REQUIRED ACTION: Are you able to quote each entry exactly as written?

GIVEN INFORMATION:
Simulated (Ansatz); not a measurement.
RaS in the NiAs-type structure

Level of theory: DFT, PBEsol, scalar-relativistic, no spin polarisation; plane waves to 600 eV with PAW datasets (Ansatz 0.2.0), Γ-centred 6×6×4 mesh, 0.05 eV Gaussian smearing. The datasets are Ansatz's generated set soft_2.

EXERCISE OUTPUT:
Simulated (Ansatz); not a measurement.
RaS in the NiAs-type structure

Level of theory: DFT, PBEsol, scalar-relativistic, no spin polarisation; plane waves to 600 eV with PAW datasets (Ansatz 0.2.0), Γ-centred 6×6×4 mesh, 0.05 eV Gaussian smearing. The datasets are Ansatz's generated set soft_2.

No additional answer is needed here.